◆ Action item
Retype the entries exactly, keeping every line intact.

◆ Recorded information
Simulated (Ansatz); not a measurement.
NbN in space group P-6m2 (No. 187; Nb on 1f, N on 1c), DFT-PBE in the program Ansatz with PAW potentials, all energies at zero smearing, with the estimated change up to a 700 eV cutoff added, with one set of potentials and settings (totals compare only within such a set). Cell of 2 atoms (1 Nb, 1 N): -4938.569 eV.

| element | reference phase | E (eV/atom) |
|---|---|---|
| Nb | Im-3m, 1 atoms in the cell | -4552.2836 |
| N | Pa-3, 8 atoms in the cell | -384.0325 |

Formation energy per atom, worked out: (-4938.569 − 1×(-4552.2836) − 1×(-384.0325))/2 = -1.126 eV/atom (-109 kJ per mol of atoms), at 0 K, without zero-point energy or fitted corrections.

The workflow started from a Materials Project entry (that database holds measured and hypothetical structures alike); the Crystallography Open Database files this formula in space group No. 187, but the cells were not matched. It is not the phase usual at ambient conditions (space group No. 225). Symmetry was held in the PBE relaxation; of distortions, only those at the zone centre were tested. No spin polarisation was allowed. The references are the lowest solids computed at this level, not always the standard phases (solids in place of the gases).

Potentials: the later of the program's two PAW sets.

◆ Exercise result
Simulated (Ansatz); not a measurement.
NbN in space group P-6m2 (No. 187; Nb on 1f, N on 1c), DFT-PBE in the program Ansatz with PAW potentials, all energies at zero smearing, with the estimated change up to a 700 eV cutoff added, with one set of potentials and settings (totals compare only within such a set). Cell of 2 atoms (1 Nb, 1 N): -4938.569 eV.

| element | reference phase | E (eV/atom) |
|---|---|---|
| Nb | Im-3m, 1 atoms in the cell | -4552.2836 |
| N | Pa-3, 8 atoms in the cell | -384.0325 |

Formation energy per atom, worked out: (-4938.569 − 1×(-4552.2836) − 1×(-384.0325))/2 = -1.126 eV/atom (-109 kJ per mol of atoms), at 0 K, without zero-point energy or fitted corrections.

The workflow started from a Materials Project entry (that database holds measured and hypothetical structures alike); the Crystallography Open Database files this formula in space group No. 187, but the cells were not matched. It is not the phase usual at ambient conditions (space group No. 225). Symmetry was held in the PBE relaxation; of distortions, only those at the zone centre were tested. No spin polarisation was allowed. The references are the lowest solids computed at this level, not always the standard phases (solids in place of the gases).

Potentials: the later of the program's two PAW sets.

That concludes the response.